→ **Work request**
Would you restate the entries below exactly, keeping every line?

____________________

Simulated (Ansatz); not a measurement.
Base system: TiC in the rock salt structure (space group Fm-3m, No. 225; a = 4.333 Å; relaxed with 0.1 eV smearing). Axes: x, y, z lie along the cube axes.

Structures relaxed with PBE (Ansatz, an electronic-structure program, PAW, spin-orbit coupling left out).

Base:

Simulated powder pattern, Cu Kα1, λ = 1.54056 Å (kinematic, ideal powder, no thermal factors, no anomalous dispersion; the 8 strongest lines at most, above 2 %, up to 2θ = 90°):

____________________

→ **Exercise response**
Simulated (Ansatz); not a measurement.
Base system: TiC in the rock salt structure (space group Fm-3m, No. 225; a = 4.333 Å; relaxed with 0.1 eV smearing). Axes: x, y, z lie along the cube axes.

Structures relaxed with PBE (Ansatz, an electronic-structure program, PAW, spin-orbit coupling left out).

Base:

Simulated powder pattern, Cu Kα1, λ = 1.54056 Å (kinematic, ideal powder, no thermal factors, no anomalous dispersion; the 8 strongest lines at most, above 2 %, up to 2θ = 90°):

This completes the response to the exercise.